> **Work order**: After locating the line that contains "One charge state" in the records below, write out exactly that line and each line after it through the one that contains "Geometry, r2SCAN (continued)**", and nothing else.

> **Dataset entries**:
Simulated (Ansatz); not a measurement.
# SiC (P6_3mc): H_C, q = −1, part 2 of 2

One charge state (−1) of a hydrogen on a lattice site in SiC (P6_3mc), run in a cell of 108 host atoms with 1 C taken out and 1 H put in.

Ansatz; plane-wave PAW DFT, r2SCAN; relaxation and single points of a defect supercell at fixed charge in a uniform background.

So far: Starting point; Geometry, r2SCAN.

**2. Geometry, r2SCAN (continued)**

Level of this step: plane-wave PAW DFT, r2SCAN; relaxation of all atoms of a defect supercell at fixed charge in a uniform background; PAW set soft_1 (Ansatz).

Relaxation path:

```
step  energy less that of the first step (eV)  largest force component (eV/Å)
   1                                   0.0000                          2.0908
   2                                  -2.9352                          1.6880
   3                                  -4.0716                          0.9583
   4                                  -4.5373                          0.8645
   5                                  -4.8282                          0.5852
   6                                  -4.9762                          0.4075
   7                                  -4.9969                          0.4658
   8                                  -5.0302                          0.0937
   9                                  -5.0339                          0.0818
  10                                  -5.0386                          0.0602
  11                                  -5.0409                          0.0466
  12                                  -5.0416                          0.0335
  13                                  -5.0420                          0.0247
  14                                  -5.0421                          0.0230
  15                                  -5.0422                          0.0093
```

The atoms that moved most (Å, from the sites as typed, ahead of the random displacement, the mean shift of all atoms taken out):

> **Your response**:
One charge state (−1) of a hydrogen on a lattice site in SiC (P6_3mc), run in a cell of 108 host atoms with 1 C taken out and 1 H put in.

Ansatz; plane-wave PAW DFT, r2SCAN; relaxation and single points of a defect supercell at fixed charge in a uniform background.

So far: Starting point; Geometry, r2SCAN.

**2. Geometry, r2SCAN (continued)**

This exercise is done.